Work order » Set down the listing below verbatim, but only from its first line through the line containing "These are results".

Given information »
————————

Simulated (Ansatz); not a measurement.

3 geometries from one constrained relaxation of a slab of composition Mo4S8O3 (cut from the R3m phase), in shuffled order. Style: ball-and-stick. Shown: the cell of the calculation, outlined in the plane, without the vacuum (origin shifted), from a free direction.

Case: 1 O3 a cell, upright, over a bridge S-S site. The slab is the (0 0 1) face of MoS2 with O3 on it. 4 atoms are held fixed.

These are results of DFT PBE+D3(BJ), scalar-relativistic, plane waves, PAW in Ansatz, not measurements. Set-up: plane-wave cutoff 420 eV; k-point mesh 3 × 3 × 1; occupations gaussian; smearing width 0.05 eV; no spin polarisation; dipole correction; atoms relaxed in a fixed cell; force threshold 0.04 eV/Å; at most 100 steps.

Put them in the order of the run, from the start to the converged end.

————————

Written response »
Simulated (Ansatz); not a measurement.

3 geometries from one constrained relaxation of a slab of composition Mo4S8O3 (cut from the R3m phase), in shuffled order. Style: ball-and-stick. Shown: the cell of the calculation, outlined in the plane, without the vacuum (origin shifted), from a free direction.

Case: 1 O3 a cell, upright, over a bridge S-S site. The slab is the (0 0 1) face of MoS2 with O3 on it. 4 atoms are held fixed.

These are results of DFT PBE+D3(BJ), scalar-relativistic, plane waves, PAW in Ansatz, not measurements. Set-up: plane-wave cutoff 420 eV; k-point mesh 3 × 3 × 1; occupations gaussian; smearing width 0.05 eV; no spin polarisation; dipole correction; atoms relaxed in a fixed cell; force threshold 0.04 eV/Å; at most 100 steps.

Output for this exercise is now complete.